> _ACTIVITY_:
When you reach the line in the listing below that contains "### KPOINTS", begin returning lines exactly as written, and stop after the line that contains "- GGA = PS, largest force (eV/Å): 0.201". Return no other lines.

> _GIVEN DATA_:
################

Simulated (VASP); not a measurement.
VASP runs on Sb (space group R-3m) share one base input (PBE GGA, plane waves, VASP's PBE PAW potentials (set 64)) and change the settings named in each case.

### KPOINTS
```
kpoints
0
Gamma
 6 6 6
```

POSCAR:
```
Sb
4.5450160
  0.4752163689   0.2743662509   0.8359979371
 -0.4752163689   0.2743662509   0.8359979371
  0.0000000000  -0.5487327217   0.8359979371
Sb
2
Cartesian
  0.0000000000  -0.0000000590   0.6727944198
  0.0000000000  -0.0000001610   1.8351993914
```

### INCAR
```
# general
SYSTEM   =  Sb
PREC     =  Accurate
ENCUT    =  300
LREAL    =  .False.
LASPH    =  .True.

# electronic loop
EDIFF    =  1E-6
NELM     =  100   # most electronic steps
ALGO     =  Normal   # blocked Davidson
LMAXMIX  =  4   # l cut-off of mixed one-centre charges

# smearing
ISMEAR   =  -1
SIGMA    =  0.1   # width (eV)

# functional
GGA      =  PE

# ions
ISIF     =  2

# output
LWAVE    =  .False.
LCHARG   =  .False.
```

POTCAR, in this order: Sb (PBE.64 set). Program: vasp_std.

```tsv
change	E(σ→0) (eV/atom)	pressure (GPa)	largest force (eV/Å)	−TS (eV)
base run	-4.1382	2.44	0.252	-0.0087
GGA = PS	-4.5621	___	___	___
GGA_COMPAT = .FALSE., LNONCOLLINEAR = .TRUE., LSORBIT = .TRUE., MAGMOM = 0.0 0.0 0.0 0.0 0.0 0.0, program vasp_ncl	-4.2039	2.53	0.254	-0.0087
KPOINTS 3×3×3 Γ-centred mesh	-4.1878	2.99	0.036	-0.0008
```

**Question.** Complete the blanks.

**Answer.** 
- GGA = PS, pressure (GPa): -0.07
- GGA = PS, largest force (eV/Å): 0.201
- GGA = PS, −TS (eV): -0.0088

################

> _WRITTEN REPLY_:
### KPOINTS
```
kpoints
0
Gamma
 6 6 6
```

POSCAR:
```
Sb
4.5450160
  0.4752163689   0.2743662509   0.8359979371
 -0.4752163689   0.2743662509   0.8359979371
  0.0000000000  -0.5487327217   0.8359979371
Sb
2
Cartesian
  0.0000000000  -0.0000000590   0.6727944198
  0.0000000000  -0.0000001610   1.8351993914
```

### INCAR
```
# general
SYSTEM   =  Sb
PREC     =  Accurate
ENCUT    =  300
LREAL    =  .False.
LASPH    =  .True.

# electronic loop
EDIFF    =  1E-6
NELM     =  100   # most electronic steps
ALGO     =  Normal   # blocked Davidson
LMAXMIX  =  4   # l cut-off of mixed one-centre charges

# smearing
ISMEAR   =  -1
SIGMA    =  0.1   # width (eV)

# functional
GGA      =  PE

# ions
ISIF     =  2

# output
LWAVE    =  .False.
LCHARG   =  .False.
```

POTCAR, in this order: Sb (PBE.64 set). Program: vasp_std.

```tsv
change	E(σ→0) (eV/atom)	pressure (GPa)	largest force (eV/Å)	−TS (eV)
base run	-4.1382	2.44	0.252	-0.0087
GGA = PS	-4.5621	___	___	___
GGA_COMPAT = .FALSE., LNONCOLLINEAR = .TRUE., LSORBIT = .TRUE., MAGMOM = 0.0 0.0 0.0 0.0 0.0 0.0, program vasp_ncl	-4.2039	2.53	0.254	-0.0087
KPOINTS 3×3×3 Γ-centred mesh	-4.1878	2.99	0.036	-0.0008
```

**Question.** Complete the blanks.

**Answer.** 
- GGA = PS, pressure (GPa): -0.07
- GGA = PS, largest force (eV/Å): 0.201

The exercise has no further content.